*** Opening Data extract ***

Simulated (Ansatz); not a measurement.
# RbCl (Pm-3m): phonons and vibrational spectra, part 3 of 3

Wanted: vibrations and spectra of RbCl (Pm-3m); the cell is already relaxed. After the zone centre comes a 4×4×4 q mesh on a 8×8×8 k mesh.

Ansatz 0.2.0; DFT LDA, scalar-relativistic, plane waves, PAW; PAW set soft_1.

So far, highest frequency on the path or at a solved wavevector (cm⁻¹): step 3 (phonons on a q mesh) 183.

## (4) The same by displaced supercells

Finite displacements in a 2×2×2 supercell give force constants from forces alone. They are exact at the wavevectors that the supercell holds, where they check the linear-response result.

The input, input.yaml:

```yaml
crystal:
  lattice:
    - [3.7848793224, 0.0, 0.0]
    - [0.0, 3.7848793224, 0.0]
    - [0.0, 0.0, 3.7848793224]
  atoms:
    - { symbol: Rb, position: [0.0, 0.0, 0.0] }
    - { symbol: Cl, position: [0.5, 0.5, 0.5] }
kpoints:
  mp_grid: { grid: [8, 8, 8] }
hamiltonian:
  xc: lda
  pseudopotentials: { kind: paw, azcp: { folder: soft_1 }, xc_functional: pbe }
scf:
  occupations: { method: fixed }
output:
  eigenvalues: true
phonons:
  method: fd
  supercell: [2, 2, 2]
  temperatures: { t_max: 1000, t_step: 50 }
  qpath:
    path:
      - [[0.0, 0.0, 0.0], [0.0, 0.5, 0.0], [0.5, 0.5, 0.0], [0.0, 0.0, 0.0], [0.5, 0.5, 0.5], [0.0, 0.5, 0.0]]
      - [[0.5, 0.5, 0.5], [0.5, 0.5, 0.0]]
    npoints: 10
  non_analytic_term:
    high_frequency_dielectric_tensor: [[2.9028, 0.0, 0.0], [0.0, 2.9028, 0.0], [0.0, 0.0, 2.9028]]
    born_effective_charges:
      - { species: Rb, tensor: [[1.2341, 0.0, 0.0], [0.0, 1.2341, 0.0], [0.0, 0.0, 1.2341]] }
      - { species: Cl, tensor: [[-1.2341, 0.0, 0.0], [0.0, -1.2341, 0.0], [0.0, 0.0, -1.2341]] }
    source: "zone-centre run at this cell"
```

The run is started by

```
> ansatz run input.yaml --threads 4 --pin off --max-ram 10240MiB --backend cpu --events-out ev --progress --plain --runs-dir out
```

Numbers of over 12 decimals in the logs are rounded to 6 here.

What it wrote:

*** Closing Data extract ***

*Action item:* Repeat word for word the lines above that run from the line containing "So far, highest" through the line containing "Numbers of over", both ends included, and nothing else.

*Answer box:*
So far, highest frequency on the path or at a solved wavevector (cm⁻¹): step 3 (phonons on a q mesh) 183.

## (4) The same by displaced supercells

Finite displacements in a 2×2×2 supercell give force constants from forces alone. They are exact at the wavevectors that the supercell holds, where they check the linear-response result.

The input, input.yaml:

```yaml
crystal:
  lattice:
    - [3.7848793224, 0.0, 0.0]
    - [0.0, 3.7848793224, 0.0]
    - [0.0, 0.0, 3.7848793224]
  atoms:
    - { symbol: Rb, position: [0.0, 0.0, 0.0] }
    - { symbol: Cl, position: [0.5, 0.5, 0.5] }
kpoints:
  mp_grid: { grid: [8, 8, 8] }
hamiltonian:
  xc: lda
  pseudopotentials: { kind: paw, azcp: { folder: soft_1 }, xc_functional: pbe }
scf:
  occupations: { method: fixed }
output:
  eigenvalues: true
phonons:
  method: fd
  supercell: [2, 2, 2]
  temperatures: { t_max: 1000, t_step: 50 }
  qpath:
    path:
      - [[0.0, 0.0, 0.0], [0.0, 0.5, 0.0], [0.5, 0.5, 0.0], [0.0, 0.0, 0.0], [0.5, 0.5, 0.5], [0.0, 0.5, 0.0]]
      - [[0.5, 0.5, 0.5], [0.5, 0.5, 0.0]]
    npoints: 10
  non_analytic_term:
    high_frequency_dielectric_tensor: [[2.9028, 0.0, 0.0], [0.0, 2.9028, 0.0], [0.0, 0.0, 2.9028]]
    born_effective_charges:
      - { species: Rb, tensor: [[1.2341, 0.0, 0.0], [0.0, 1.2341, 0.0], [0.0, 0.0, 1.2341]] }
      - { species: Cl, tensor: [[-1.2341, 0.0, 0.0], [0.0, -1.2341, 0.0], [0.0, 0.0, -1.2341]] }
    source: "zone-centre run at this cell"
```

The run is started by

```
> ansatz run input.yaml --threads 4 --pin off --max-ram 10240MiB --backend cpu --events-out ev --progress --plain --runs-dir out
```

Numbers of over 12 decimals in the logs are rounded to 6 here.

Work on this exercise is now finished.